= Data records =
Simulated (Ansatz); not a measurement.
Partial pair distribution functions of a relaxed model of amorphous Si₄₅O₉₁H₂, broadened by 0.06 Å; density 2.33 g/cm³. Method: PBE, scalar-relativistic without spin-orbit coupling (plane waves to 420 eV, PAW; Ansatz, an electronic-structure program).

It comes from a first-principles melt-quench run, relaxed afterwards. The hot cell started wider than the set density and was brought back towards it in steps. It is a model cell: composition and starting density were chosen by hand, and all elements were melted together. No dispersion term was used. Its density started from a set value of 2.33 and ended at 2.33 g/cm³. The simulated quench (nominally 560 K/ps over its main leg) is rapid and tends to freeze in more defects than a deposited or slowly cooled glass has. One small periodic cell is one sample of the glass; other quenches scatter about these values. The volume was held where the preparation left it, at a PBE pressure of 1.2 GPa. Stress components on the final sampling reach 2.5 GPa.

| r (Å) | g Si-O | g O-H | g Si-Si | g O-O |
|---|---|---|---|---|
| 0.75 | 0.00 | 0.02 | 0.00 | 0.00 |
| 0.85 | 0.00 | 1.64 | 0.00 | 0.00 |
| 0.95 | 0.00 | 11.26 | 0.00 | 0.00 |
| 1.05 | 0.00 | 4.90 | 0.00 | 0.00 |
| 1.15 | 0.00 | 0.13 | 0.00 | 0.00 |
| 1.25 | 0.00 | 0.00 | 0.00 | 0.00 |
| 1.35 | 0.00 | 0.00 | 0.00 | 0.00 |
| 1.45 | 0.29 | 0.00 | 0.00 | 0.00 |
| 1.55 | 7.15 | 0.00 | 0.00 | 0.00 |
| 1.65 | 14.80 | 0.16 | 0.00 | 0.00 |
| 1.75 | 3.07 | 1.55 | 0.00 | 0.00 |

= Task item =
Write out the listing exactly from its first line to the line containing "0.16 | 0.00 | 0.00 |". Both of those lines belong in the answer.

= Exercise answer =
Simulated (Ansatz); not a measurement.
Partial pair distribution functions of a relaxed model of amorphous Si₄₅O₉₁H₂, broadened by 0.06 Å; density 2.33 g/cm³. Method: PBE, scalar-relativistic without spin-orbit coupling (plane waves to 420 eV, PAW; Ansatz, an electronic-structure program).

It comes from a first-principles melt-quench run, relaxed afterwards. The hot cell started wider than the set density and was brought back towards it in steps. It is a model cell: composition and starting density were chosen by hand, and all elements were melted together. No dispersion term was used. Its density started from a set value of 2.33 and ended at 2.33 g/cm³. The simulated quench (nominally 560 K/ps over its main leg) is rapid and tends to freeze in more defects than a deposited or slowly cooled glass has. One small periodic cell is one sample of the glass; other quenches scatter about these values. The volume was held where the preparation left it, at a PBE pressure of 1.2 GPa. Stress components on the final sampling reach 2.5 GPa.

| r (Å) | g Si-O | g O-H | g Si-Si | g O-O |
|---|---|---|---|---|
| 0.75 | 0.00 | 0.02 | 0.00 | 0.00 |
| 0.85 | 0.00 | 1.64 | 0.00 | 0.00 |
| 0.95 | 0.00 | 11.26 | 0.00 | 0.00 |
| 1.05 | 0.00 | 4.90 | 0.00 | 0.00 |
| 1.15 | 0.00 | 0.13 | 0.00 | 0.00 |
| 1.25 | 0.00 | 0.00 | 0.00 | 0.00 |
| 1.35 | 0.00 | 0.00 | 0.00 | 0.00 |
| 1.45 | 0.29 | 0.00 | 0.00 | 0.00 |
| 1.55 | 7.15 | 0.00 | 0.00 | 0.00 |
| 1.65 | 14.80 | 0.16 | 0.00 | 0.00 |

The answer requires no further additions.